Work task — Lines from the beginning of the data through the line containing "Prepared with modified" are to be copied exactly, with no other line included.

Provided information —
------

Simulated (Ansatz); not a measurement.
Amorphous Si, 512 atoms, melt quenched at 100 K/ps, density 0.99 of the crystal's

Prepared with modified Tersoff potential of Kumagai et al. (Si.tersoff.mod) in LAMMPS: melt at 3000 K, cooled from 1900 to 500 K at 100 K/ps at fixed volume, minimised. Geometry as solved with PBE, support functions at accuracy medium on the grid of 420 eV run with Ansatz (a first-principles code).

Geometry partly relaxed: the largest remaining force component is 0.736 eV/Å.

------

Written response —
Simulated (Ansatz); not a measurement.
Amorphous Si, 512 atoms, melt quenched at 100 K/ps, density 0.99 of the crystal's

Prepared with modified Tersoff potential of Kumagai et al. (Si.tersoff.mod) in LAMMPS: melt at 3000 K, cooled from 1900 to 500 K at 100 K/ps at fixed volume, minimised. Geometry as solved with PBE, support functions at accuracy medium on the grid of 420 eV run with Ansatz (a first-principles code).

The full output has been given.